___ Records shown

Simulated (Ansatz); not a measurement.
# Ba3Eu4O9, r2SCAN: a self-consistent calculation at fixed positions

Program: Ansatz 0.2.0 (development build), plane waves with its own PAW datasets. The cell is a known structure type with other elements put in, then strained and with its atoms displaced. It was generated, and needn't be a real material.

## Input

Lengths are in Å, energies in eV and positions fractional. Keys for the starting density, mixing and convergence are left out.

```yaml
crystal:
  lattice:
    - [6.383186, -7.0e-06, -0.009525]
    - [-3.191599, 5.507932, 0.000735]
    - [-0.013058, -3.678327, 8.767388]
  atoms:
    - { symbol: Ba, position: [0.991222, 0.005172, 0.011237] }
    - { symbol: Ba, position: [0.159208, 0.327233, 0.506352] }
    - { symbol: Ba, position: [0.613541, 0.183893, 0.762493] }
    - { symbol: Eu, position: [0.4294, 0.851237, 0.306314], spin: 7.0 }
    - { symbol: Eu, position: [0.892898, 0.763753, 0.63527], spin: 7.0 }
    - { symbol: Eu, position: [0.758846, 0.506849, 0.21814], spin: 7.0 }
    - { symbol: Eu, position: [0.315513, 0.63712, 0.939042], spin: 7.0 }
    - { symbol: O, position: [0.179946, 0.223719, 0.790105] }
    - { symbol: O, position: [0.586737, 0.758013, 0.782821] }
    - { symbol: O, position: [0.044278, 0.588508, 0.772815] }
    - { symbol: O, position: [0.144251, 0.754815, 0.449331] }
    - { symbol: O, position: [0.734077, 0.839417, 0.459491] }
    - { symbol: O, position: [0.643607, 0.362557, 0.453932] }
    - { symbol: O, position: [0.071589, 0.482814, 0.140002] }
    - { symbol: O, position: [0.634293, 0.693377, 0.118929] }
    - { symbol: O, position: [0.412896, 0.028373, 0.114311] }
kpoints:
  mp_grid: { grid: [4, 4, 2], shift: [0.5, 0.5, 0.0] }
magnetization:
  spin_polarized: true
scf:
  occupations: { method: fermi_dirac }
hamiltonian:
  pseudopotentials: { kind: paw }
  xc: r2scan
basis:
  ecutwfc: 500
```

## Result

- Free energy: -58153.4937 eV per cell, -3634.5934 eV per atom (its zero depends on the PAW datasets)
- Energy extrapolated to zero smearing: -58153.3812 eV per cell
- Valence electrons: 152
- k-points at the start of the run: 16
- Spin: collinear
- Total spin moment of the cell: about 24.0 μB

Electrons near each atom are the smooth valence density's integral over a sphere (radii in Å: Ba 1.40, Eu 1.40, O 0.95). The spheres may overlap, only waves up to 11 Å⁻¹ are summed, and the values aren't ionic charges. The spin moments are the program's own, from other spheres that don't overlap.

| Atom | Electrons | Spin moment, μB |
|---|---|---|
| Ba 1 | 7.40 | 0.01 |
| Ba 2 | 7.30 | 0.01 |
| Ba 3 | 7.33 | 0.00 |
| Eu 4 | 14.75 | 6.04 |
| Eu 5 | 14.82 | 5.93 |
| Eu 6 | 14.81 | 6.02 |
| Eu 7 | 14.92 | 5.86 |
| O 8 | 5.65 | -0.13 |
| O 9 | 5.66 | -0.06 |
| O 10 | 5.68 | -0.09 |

______

Task item |
Your answer should be the lines above, from the line containing "7.33 | 0.00 |" up to and including the line containing "5.66 | -0.06 |", reproduced exactly and with nothing else.

Written reply |
| Ba 3 | 7.33 | 0.00 |
| Eu 4 | 14.75 | 6.04 |
| Eu 5 | 14.82 | 5.93 |
| Eu 6 | 14.81 | 6.02 |
| Eu 7 | 14.92 | 5.86 |
| O 8 | 5.65 | -0.13 |
| O 9 | 5.66 | -0.06 |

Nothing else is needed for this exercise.